**EXERCISE**
Here is a block of entries. Write out its lines exactly, from the first through the one containing "(eV) | none |".

**EXTRACTED ENTRIES**
- - - -

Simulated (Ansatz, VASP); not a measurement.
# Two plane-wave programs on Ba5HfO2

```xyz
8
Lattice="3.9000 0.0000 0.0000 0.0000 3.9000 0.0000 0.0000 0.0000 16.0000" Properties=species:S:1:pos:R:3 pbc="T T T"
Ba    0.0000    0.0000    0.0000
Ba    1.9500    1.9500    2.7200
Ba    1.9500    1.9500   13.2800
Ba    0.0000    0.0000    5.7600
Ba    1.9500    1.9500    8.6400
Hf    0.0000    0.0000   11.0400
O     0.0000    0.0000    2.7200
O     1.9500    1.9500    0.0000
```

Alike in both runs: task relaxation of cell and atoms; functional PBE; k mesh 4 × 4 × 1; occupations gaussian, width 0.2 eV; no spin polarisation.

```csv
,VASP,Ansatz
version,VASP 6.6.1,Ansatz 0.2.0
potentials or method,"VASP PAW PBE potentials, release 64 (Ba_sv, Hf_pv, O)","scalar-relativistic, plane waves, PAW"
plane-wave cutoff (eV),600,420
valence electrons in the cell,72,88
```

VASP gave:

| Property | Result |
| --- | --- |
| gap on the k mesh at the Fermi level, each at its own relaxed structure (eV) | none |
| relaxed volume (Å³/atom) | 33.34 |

- - - -

**RESPONSE**
Simulated (Ansatz, VASP); not a measurement.
# Two plane-wave programs on Ba5HfO2

```xyz
8
Lattice="3.9000 0.0000 0.0000 0.0000 3.9000 0.0000 0.0000 0.0000 16.0000" Properties=species:S:1:pos:R:3 pbc="T T T"
Ba    0.0000    0.0000    0.0000
Ba    1.9500    1.9500    2.7200
Ba    1.9500    1.9500   13.2800
Ba    0.0000    0.0000    5.7600
Ba    1.9500    1.9500    8.6400
Hf    0.0000    0.0000   11.0400
O     0.0000    0.0000    2.7200
O     1.9500    1.9500    0.0000
```

Alike in both runs: task relaxation of cell and atoms; functional PBE; k mesh 4 × 4 × 1; occupations gaussian, width 0.2 eV; no spin polarisation.

```csv
,VASP,Ansatz
version,VASP 6.6.1,Ansatz 0.2.0
potentials or method,"VASP PAW PBE potentials, release 64 (Ba_sv, Hf_pv, O)","scalar-relativistic, plane waves, PAW"
plane-wave cutoff (eV),600,420
valence electrons in the cell,72,88
```

VASP gave:

| Property | Result |
| --- | --- |
| gap on the k mesh at the Fermi level, each at its own relaxed structure (eV) | none |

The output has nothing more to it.